--

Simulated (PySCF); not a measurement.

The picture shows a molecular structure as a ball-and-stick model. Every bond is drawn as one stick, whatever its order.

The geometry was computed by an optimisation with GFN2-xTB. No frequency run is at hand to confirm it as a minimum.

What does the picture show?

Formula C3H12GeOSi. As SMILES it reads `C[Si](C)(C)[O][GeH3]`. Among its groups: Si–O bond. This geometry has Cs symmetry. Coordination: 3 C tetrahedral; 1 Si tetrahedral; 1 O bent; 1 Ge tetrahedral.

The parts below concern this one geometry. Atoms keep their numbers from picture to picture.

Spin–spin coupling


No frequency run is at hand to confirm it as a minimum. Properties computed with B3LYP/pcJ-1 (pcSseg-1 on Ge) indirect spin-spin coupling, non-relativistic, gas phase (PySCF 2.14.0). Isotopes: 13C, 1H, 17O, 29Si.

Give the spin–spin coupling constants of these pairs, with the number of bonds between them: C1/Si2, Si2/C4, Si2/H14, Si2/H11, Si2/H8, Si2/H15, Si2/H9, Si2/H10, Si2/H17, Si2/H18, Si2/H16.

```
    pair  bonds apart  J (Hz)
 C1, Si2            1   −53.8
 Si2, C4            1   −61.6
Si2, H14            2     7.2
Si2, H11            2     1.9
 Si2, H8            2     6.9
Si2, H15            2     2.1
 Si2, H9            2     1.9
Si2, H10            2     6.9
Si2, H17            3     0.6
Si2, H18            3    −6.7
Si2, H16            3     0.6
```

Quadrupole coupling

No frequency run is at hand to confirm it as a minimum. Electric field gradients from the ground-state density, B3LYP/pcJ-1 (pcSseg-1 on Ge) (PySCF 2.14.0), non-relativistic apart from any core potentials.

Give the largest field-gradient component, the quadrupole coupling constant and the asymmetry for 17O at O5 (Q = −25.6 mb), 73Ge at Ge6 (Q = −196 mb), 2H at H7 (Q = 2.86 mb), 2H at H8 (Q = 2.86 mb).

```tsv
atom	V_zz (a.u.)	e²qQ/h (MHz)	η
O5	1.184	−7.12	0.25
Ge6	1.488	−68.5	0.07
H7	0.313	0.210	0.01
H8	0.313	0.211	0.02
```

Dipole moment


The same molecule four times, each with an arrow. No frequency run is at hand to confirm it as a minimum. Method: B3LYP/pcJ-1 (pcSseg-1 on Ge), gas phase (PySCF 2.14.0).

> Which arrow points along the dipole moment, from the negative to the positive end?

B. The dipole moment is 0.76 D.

--

## EXERCISE
With the line containing "any core potentials." as the last one, please set down exactly the lines of the records above from their very first line, and nothing more.

## TASK ANSWER
Simulated (PySCF); not a measurement.

The picture shows a molecular structure as a ball-and-stick model. Every bond is drawn as one stick, whatever its order.

The geometry was computed by an optimisation with GFN2-xTB. No frequency run is at hand to confirm it as a minimum.

What does the picture show?

Formula C3H12GeOSi. As SMILES it reads `C[Si](C)(C)[O][GeH3]`. Among its groups: Si–O bond. This geometry has Cs symmetry. Coordination: 3 C tetrahedral; 1 Si tetrahedral; 1 O bent; 1 Ge tetrahedral.

The parts below concern this one geometry. Atoms keep their numbers from picture to picture.

Spin–spin coupling


No frequency run is at hand to confirm it as a minimum. Properties computed with B3LYP/pcJ-1 (pcSseg-1 on Ge) indirect spin-spin coupling, non-relativistic, gas phase (PySCF 2.14.0). Isotopes: 13C, 1H, 17O, 29Si.

Give the spin–spin coupling constants of these pairs, with the number of bonds between them: C1/Si2, Si2/C4, Si2/H14, Si2/H11, Si2/H8, Si2/H15, Si2/H9, Si2/H10, Si2/H17, Si2/H18, Si2/H16.

```
    pair  bonds apart  J (Hz)
 C1, Si2            1   −53.8
 Si2, C4            1   −61.6
Si2, H14            2     7.2
Si2, H11            2     1.9
 Si2, H8            2     6.9
Si2, H15            2     2.1
 Si2, H9            2     1.9
Si2, H10            2     6.9
Si2, H17            3     0.6
Si2, H18            3    −6.7
Si2, H16            3     0.6
```

Quadrupole coupling

No frequency run is at hand to confirm it as a minimum. Electric field gradients from the ground-state density, B3LYP/pcJ-1 (pcSseg-1 on Ge) (PySCF 2.14.0), non-relativistic apart from any core potentials.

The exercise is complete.